• [REQUIRED ACTION]: Please transcribe the data that follows exactly, from its first line through the line that contains "Strains are applied".

..............................

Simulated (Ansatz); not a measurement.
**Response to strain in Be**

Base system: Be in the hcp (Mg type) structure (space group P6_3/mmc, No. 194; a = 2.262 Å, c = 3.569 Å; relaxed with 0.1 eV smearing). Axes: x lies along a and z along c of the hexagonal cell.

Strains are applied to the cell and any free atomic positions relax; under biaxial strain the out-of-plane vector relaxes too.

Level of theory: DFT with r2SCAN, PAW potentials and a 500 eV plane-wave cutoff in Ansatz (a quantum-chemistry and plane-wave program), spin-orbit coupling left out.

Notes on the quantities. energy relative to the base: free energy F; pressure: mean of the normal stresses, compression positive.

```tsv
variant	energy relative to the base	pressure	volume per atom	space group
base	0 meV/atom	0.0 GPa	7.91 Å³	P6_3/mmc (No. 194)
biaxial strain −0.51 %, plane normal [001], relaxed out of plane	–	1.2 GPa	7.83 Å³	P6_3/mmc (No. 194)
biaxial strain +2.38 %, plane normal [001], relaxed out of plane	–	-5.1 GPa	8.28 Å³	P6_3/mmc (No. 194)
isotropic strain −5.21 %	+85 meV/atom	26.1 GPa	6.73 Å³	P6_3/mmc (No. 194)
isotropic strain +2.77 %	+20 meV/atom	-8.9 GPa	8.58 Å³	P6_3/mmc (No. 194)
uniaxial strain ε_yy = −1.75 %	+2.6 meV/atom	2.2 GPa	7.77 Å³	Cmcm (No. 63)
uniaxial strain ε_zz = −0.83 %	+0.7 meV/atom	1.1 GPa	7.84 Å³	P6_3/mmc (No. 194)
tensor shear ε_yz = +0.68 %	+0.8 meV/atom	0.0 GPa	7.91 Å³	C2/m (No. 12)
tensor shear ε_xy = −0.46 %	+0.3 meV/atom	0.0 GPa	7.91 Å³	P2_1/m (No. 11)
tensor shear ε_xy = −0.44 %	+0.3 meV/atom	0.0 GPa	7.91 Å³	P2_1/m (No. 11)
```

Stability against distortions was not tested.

..............................

• [TASK SOLUTION]:
Simulated (Ansatz); not a measurement.
**Response to strain in Be**

Base system: Be in the hcp (Mg type) structure (space group P6_3/mmc, No. 194; a = 2.262 Å, c = 3.569 Å; relaxed with 0.1 eV smearing). Axes: x lies along a and z along c of the hexagonal cell.

Strains are applied to the cell and any free atomic positions relax; under biaxial strain the out-of-plane vector relaxes too.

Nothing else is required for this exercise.